→ **DATA EXCERPTS**
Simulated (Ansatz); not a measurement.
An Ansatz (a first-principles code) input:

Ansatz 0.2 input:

→ **BRIEF**
Set down the full listing a second time, exactly as given.

→ **RESPONSE AREA**
Simulated (Ansatz); not a measurement.
An Ansatz (a first-principles code) input:

Ansatz 0.2 input:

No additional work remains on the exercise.